**Requirement**:
Exactly as given, write out all the entries again.

**Supplied records**:
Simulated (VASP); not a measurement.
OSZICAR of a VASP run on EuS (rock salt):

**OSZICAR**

**Answer area**:
Simulated (VASP); not a measurement.
OSZICAR of a VASP run on EuS (rock salt):

**OSZICAR**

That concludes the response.